• **WORK INSTRUCTION**
In this exercise, each record below is to be written out again exactly.

• **RECORD SET**

-- -- --

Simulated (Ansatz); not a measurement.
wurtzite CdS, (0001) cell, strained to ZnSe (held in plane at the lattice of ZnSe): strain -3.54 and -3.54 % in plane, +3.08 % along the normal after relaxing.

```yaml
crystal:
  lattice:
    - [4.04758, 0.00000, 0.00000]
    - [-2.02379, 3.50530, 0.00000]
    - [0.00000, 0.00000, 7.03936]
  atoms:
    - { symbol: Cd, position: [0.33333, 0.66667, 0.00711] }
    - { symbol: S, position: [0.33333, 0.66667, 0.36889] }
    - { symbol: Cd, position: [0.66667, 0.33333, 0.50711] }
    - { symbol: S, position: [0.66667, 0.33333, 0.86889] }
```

-- -- --

• **TASK ANSWER**
Simulated (Ansatz); not a measurement.
wurtzite CdS, (0001) cell, strained to ZnSe (held in plane at the lattice of ZnSe): strain -3.54 and -3.54 % in plane, +3.08 % along the normal after relaxing.

```yaml
crystal:
  lattice:
    - [4.04758, 0.00000, 0.00000]
    - [-2.02379, 3.50530, 0.00000]
    - [0.00000, 0.00000, 7.03936]
  atoms:
    - { symbol: Cd, position: [0.33333, 0.66667, 0.00711] }
    - { symbol: S, position: [0.33333, 0.66667, 0.36889] }
    - { symbol: Cd, position: [0.66667, 0.33333, 0.50711] }
    - { symbol: S, position: [0.66667, 0.33333, 0.86889] }
```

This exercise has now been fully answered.